> [Work task]: Write the full listing out again, keeping every line exactly as it is.

○ ○ ○ ○ ○
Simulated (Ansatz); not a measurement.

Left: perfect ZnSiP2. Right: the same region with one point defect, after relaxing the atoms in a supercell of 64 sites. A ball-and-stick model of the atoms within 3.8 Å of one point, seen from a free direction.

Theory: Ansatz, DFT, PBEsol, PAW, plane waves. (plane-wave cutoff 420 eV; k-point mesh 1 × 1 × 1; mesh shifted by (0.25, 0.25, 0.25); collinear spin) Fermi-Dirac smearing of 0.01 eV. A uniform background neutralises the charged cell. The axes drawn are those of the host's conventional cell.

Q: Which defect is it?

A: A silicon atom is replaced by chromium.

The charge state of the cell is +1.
○ ○ ○ ○ ○

> [Answer box]:
Simulated (Ansatz); not a measurement.

Left: perfect ZnSiP2. Right: the same region with one point defect, after relaxing the atoms in a supercell of 64 sites. A ball-and-stick model of the atoms within 3.8 Å of one point, seen from a free direction.

Theory: Ansatz, DFT, PBEsol, PAW, plane waves. (plane-wave cutoff 420 eV; k-point mesh 1 × 1 × 1; mesh shifted by (0.25, 0.25, 0.25); collinear spin) Fermi-Dirac smearing of 0.01 eV. A uniform background neutralises the charged cell. The axes drawn are those of the host's conventional cell.

Q: Which defect is it?

A: A silicon atom is replaced by chromium.

The charge state of the cell is +1.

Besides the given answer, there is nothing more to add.